- Dataset entries -
□ □ □ □

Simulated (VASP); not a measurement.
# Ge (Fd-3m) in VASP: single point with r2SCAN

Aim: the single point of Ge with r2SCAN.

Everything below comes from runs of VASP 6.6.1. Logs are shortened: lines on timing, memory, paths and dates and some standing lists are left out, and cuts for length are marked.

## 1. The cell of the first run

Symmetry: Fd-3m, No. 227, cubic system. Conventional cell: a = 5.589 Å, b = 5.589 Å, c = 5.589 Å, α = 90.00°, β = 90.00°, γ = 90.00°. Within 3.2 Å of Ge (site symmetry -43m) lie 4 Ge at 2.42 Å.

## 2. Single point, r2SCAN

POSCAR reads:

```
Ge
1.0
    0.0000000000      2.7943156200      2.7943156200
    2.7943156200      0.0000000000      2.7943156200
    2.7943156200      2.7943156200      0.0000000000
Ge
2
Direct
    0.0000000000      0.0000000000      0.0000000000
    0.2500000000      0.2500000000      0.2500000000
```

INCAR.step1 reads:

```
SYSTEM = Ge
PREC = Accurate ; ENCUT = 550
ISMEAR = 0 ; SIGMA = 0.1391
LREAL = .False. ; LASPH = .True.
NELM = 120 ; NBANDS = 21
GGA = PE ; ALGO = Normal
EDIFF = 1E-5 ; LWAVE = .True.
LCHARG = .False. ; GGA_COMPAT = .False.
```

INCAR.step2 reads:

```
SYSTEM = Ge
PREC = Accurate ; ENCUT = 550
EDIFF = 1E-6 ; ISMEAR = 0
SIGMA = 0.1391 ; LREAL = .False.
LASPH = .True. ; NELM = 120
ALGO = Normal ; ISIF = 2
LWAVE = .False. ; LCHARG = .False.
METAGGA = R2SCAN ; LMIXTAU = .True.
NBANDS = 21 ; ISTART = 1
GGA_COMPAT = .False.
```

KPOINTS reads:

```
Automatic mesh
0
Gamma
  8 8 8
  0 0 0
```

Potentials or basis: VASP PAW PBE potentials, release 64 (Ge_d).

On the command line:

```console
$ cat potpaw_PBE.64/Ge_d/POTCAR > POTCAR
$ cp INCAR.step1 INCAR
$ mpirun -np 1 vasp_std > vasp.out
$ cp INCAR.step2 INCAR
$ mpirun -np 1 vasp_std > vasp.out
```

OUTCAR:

□ □ □ □

- Required action -
What is needed is an exact copy of the lines above, from the one containing "Everything below comes" through the one containing "## 1. The cell of the first run", with nothing added.

- Answer box -
Everything below comes from runs of VASP 6.6.1. Logs are shortened: lines on timing, memory, paths and dates and some standing lists are left out, and cuts for length are marked.

## 1. The cell of the first run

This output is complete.